WORK REQUEST>
Print nothing except the lines of the listing below from the line with "What forces act" to the line with "0.066 | -0.015 |", each exactly as written, both ends included.

LISTED RECORDS Start Marker

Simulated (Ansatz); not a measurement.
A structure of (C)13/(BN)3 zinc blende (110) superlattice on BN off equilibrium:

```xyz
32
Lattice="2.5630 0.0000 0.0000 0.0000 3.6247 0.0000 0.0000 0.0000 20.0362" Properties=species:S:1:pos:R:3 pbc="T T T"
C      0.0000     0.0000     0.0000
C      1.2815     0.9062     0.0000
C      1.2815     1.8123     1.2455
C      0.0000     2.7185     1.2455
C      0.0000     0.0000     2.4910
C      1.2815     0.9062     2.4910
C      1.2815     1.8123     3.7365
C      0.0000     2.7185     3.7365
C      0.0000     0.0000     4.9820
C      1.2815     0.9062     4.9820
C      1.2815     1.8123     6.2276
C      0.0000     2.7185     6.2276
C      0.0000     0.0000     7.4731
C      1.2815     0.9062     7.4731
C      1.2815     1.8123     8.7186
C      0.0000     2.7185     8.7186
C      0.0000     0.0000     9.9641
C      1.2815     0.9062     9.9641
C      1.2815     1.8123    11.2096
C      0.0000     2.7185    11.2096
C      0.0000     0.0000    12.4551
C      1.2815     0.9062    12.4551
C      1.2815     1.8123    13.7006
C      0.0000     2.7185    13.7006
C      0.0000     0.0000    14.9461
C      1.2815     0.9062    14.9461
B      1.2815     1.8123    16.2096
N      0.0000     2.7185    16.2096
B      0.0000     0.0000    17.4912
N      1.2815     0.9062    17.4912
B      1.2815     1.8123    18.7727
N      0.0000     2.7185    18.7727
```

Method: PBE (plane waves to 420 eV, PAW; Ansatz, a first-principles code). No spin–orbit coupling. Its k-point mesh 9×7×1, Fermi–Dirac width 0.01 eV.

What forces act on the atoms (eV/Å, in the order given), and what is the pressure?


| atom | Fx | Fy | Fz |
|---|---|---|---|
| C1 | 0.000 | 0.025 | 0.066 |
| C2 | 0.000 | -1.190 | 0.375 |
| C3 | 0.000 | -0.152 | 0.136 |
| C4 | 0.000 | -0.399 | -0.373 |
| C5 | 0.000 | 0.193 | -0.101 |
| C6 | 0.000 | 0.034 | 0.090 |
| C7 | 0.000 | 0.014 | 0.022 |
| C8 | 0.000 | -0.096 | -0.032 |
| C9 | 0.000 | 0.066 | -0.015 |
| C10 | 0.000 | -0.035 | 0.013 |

LISTED RECORDS End Marker

EXERCISE RESPONSE>
What forces act on the atoms (eV/Å, in the order given), and what is the pressure?


| atom | Fx | Fy | Fz |
|---|---|---|---|
| C1 | 0.000 | 0.025 | 0.066 |
| C2 | 0.000 | -1.190 | 0.375 |
| C3 | 0.000 | -0.152 | 0.136 |
| C4 | 0.000 | -0.399 | -0.373 |
| C5 | 0.000 | 0.193 | -0.101 |
| C6 | 0.000 | 0.034 | 0.090 |
| C7 | 0.000 | 0.014 | 0.022 |
| C8 | 0.000 | -0.096 | -0.032 |
| C9 | 0.000 | 0.066 | -0.015 |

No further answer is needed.